RECORDS PROVIDED →
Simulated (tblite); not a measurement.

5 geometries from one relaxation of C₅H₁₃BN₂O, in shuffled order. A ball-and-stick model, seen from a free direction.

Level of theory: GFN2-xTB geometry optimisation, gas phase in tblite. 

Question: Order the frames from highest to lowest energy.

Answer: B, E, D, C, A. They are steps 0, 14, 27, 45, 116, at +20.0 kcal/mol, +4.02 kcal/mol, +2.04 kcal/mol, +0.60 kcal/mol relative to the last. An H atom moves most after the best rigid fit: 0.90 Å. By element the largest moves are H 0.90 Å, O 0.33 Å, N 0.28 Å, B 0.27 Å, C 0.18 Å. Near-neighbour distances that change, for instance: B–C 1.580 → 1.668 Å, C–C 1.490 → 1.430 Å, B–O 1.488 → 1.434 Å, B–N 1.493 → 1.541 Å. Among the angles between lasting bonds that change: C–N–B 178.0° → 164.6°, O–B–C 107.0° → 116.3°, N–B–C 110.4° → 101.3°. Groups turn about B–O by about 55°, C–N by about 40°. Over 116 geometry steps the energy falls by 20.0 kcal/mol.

REQUIREMENT → Only those lines of the entries above that run from the line containing "5 geometries from" to the line containing "Question: Order the", both included, should be transcribed exactly.

WRITTEN ANSWER →
5 geometries from one relaxation of C₅H₁₃BN₂O, in shuffled order. A ball-and-stick model, seen from a free direction.

Level of theory: GFN2-xTB geometry optimisation, gas phase in tblite. 

Question: Order the frames from highest to lowest energy.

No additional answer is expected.